┄┄┄┄┄┄┄┄┄┄

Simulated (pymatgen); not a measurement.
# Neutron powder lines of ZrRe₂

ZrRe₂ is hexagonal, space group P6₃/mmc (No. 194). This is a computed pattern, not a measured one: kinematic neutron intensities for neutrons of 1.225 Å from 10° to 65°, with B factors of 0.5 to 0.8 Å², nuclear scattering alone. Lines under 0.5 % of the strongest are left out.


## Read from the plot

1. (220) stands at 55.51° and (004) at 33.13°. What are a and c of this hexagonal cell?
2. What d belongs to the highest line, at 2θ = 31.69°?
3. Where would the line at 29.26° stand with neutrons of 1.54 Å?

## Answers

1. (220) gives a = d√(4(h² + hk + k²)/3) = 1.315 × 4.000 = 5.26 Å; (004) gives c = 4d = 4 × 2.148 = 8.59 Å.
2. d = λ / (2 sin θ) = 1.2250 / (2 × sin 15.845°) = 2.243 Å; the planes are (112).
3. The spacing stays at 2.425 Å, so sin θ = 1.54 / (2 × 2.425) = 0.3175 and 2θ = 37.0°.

┄┄┄┄┄┄┄┄┄┄

Lines from the top of the data above through the line with "# Neutron powder lines of ZrRe₂", both ends included: copy them exactly, nothing more.

- WORKED SOLUTION -
Simulated (pymatgen); not a measurement.
# Neutron powder lines of ZrRe₂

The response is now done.